==== Records supplied ====

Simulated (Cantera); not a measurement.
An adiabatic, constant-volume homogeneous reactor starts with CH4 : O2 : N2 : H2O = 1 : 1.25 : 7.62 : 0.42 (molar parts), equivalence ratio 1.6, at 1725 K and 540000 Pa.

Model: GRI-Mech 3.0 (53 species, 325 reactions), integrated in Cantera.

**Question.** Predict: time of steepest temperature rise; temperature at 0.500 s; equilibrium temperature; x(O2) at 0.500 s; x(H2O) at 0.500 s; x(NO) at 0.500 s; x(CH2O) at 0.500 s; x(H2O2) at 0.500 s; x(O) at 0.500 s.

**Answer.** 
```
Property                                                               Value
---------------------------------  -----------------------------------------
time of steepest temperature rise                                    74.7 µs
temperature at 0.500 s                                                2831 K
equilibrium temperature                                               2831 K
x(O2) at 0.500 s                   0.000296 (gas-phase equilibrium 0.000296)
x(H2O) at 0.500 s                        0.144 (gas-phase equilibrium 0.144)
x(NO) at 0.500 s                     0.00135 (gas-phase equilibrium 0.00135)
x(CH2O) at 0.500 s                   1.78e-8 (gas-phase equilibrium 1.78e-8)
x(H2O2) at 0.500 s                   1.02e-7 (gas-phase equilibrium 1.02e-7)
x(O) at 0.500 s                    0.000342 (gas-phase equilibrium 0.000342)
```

====

§ Requirement
In the listing above, find the line with "An adiabatic, constant-volume" and the line with "Model: GRI-Mech 3.0"; set down exactly those two lines and every line between them, nothing more.

§ Exercise answer
An adiabatic, constant-volume homogeneous reactor starts with CH4 : O2 : N2 : H2O = 1 : 1.25 : 7.62 : 0.42 (molar parts), equivalence ratio 1.6, at 1725 K and 540000 Pa.

Model: GRI-Mech 3.0 (53 species, 325 reactions), integrated in Cantera.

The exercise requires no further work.